• **ASSIGNED TASK**: Output all of the entries below precisely as written.

• **DATA LISTING**:
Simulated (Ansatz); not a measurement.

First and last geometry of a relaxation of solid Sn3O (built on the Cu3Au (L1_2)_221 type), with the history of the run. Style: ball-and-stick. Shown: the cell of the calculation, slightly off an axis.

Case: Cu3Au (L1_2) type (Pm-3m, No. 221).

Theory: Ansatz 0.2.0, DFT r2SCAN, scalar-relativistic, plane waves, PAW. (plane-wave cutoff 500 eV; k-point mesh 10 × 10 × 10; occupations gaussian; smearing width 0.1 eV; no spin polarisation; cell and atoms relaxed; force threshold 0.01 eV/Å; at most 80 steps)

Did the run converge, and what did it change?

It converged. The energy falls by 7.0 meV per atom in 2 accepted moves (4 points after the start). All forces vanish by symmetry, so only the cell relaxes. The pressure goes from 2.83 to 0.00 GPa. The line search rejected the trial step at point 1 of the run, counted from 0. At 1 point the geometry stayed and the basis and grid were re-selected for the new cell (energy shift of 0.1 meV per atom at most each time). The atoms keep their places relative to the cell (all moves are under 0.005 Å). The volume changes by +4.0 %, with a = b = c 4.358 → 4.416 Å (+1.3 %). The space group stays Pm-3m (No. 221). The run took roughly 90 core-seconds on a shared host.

• **RESPONSE**:
Simulated (Ansatz); not a measurement.

First and last geometry of a relaxation of solid Sn3O (built on the Cu3Au (L1_2)_221 type), with the history of the run. Style: ball-and-stick. Shown: the cell of the calculation, slightly off an axis.

Case: Cu3Au (L1_2) type (Pm-3m, No. 221).

Theory: Ansatz 0.2.0, DFT r2SCAN, scalar-relativistic, plane waves, PAW. (plane-wave cutoff 500 eV; k-point mesh 10 × 10 × 10; occupations gaussian; smearing width 0.1 eV; no spin polarisation; cell and atoms relaxed; force threshold 0.01 eV/Å; at most 80 steps)

Did the run converge, and what did it change?

It converged. The energy falls by 7.0 meV per atom in 2 accepted moves (4 points after the start). All forces vanish by symmetry, so only the cell relaxes. The pressure goes from 2.83 to 0.00 GPa. The line search rejected the trial step at point 1 of the run, counted from 0. At 1 point the geometry stayed and the basis and grid were re-selected for the new cell (energy shift of 0.1 meV per atom at most each time). The atoms keep their places relative to the cell (all moves are under 0.005 Å). The volume changes by +4.0 %, with a = b = c 4.358 → 4.416 Å (+1.3 %). The space group stays Pm-3m (No. 221). The run took roughly 90 core-seconds on a shared host.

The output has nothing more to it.